In your answer, reproduce exactly the lines from the beginning of the listing below through the one containing "Figure 1. The", and only those lines.

▶ SUPPLIED MATERIAL
────────────────
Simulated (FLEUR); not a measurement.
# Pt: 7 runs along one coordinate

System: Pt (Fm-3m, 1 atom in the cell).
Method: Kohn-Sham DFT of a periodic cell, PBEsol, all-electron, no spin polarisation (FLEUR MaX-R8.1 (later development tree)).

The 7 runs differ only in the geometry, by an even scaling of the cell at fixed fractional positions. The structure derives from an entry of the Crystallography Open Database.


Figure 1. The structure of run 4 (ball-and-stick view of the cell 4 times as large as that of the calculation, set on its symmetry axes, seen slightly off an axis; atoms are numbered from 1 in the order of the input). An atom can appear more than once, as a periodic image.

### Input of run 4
────────────────

▶ RESPONSE AREA
Simulated (FLEUR); not a measurement.
# Pt: 7 runs along one coordinate

System: Pt (Fm-3m, 1 atom in the cell).
Method: Kohn-Sham DFT of a periodic cell, PBEsol, all-electron, no spin polarisation (FLEUR MaX-R8.1 (later development tree)).

The 7 runs differ only in the geometry, by an even scaling of the cell at fixed fractional positions. The structure derives from an entry of the Crystallography Open Database.


Figure 1. The structure of run 4 (ball-and-stick view of the cell 4 times as large as that of the calculation, set on its symmetry axes, seen slightly off an axis; atoms are numbered from 1 in the order of the input). An atom can appear more than once, as a periodic image.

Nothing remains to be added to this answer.